+++
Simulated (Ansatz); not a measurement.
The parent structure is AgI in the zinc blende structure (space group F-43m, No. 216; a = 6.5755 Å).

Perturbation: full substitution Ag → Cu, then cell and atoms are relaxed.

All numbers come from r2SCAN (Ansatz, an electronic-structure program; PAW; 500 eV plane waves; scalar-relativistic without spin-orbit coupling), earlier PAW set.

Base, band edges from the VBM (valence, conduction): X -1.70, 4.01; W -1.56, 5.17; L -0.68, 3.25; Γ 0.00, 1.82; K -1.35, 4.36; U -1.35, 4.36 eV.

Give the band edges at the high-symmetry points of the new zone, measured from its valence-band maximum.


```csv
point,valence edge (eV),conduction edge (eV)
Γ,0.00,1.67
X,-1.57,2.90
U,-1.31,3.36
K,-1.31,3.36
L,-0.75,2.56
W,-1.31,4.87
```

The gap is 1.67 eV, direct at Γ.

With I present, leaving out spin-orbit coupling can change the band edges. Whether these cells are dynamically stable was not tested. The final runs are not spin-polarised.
+++

* **WORK REQUEST**
Above this instruction are the records; retype exactly the lines from the one containing "Perturbation: full substitution" up to and including the one containing "The gap is 1.67 eV, direct at Γ.".

* **WRITTEN SOLUTION**
Perturbation: full substitution Ag → Cu, then cell and atoms are relaxed.

All numbers come from r2SCAN (Ansatz, an electronic-structure program; PAW; 500 eV plane waves; scalar-relativistic without spin-orbit coupling), earlier PAW set.

Base, band edges from the VBM (valence, conduction): X -1.70, 4.01; W -1.56, 5.17; L -0.68, 3.25; Γ 0.00, 1.82; K -1.35, 4.36; U -1.35, 4.36 eV.

Give the band edges at the high-symmetry points of the new zone, measured from its valence-band maximum.


```csv
point,valence edge (eV),conduction edge (eV)
Γ,0.00,1.67
X,-1.57,2.90
U,-1.31,3.36
K,-1.31,3.36
L,-0.75,2.56
W,-1.31,4.87
```

The gap is 1.67 eV, direct at Γ.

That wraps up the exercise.